Repeat exactly what appears from the opening line of the listing to the line with "Sr+2 96 %, SrSO4", inclusive.

--- --- ---

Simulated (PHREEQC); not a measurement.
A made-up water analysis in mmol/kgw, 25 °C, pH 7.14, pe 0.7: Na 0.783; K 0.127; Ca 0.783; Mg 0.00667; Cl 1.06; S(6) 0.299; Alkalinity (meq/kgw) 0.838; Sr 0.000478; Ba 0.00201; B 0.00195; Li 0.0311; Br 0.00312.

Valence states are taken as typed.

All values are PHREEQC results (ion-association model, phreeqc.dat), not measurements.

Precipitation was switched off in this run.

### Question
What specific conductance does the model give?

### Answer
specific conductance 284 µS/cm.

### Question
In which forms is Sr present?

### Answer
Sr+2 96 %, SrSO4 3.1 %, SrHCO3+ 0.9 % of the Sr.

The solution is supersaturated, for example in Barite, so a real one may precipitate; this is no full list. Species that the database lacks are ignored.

--- --- ---

EXERCISE OUTPUT:
Simulated (PHREEQC); not a measurement.
A made-up water analysis in mmol/kgw, 25 °C, pH 7.14, pe 0.7: Na 0.783; K 0.127; Ca 0.783; Mg 0.00667; Cl 1.06; S(6) 0.299; Alkalinity (meq/kgw) 0.838; Sr 0.000478; Ba 0.00201; B 0.00195; Li 0.0311; Br 0.00312.

Valence states are taken as typed.

All values are PHREEQC results (ion-association model, phreeqc.dat), not measurements.

Precipitation was switched off in this run.

### Question
What specific conductance does the model give?

### Answer
specific conductance 284 µS/cm.

### Question
In which forms is Sr present?

### Answer
Sr+2 96 %, SrSO4 3.1 %, SrHCO3+ 0.9 % of the Sr.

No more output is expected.